#### [TASK ITEM]
A word-for-word restatement of the full listing is required.

──────

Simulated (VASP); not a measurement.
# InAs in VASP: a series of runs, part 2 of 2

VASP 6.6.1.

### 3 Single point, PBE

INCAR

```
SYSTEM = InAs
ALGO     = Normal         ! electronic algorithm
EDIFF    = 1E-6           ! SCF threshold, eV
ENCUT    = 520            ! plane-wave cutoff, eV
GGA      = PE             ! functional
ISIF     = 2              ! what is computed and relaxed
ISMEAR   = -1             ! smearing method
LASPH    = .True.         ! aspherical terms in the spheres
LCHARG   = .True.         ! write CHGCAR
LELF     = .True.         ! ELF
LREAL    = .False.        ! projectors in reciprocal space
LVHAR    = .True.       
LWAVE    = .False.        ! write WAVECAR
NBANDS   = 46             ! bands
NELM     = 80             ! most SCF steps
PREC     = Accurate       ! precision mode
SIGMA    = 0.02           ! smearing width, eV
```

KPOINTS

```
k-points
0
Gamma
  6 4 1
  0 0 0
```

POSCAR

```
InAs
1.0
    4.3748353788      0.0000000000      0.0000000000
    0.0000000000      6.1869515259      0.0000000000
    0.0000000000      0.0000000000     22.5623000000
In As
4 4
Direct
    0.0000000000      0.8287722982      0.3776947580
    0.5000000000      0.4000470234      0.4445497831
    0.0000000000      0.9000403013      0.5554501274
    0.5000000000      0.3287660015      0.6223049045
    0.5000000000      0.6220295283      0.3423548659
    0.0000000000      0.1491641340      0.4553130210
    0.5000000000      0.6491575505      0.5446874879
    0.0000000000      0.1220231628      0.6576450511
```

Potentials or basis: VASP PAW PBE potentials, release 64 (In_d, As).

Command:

──────

#### [ANSWER SPACE]
Simulated (VASP); not a measurement.
# InAs in VASP: a series of runs, part 2 of 2

VASP 6.6.1.

### 3 Single point, PBE

INCAR

```
SYSTEM = InAs
ALGO     = Normal         ! electronic algorithm
EDIFF    = 1E-6           ! SCF threshold, eV
ENCUT    = 520            ! plane-wave cutoff, eV
GGA      = PE             ! functional
ISIF     = 2              ! what is computed and relaxed
ISMEAR   = -1             ! smearing method
LASPH    = .True.         ! aspherical terms in the spheres
LCHARG   = .True.         ! write CHGCAR
LELF     = .True.         ! ELF
LREAL    = .False.        ! projectors in reciprocal space
LVHAR    = .True.       
LWAVE    = .False.        ! write WAVECAR
NBANDS   = 46             ! bands
NELM     = 80             ! most SCF steps
PREC     = Accurate       ! precision mode
SIGMA    = 0.02           ! smearing width, eV
```

KPOINTS

```
k-points
0
Gamma
  6 4 1
  0 0 0
```

POSCAR

```
InAs
1.0
    4.3748353788      0.0000000000      0.0000000000
    0.0000000000      6.1869515259      0.0000000000
    0.0000000000      0.0000000000     22.5623000000
In As
4 4
Direct
    0.0000000000      0.8287722982      0.3776947580
    0.5000000000      0.4000470234      0.4445497831
    0.0000000000      0.9000403013      0.5554501274
    0.5000000000      0.3287660015      0.6223049045
    0.5000000000      0.6220295283      0.3423548659
    0.0000000000      0.1491641340      0.4553130210
    0.5000000000      0.6491575505      0.5446874879
    0.0000000000      0.1220231628      0.6576450511
```

Potentials or basis: VASP PAW PBE potentials, release 64 (In_d, As).

Command:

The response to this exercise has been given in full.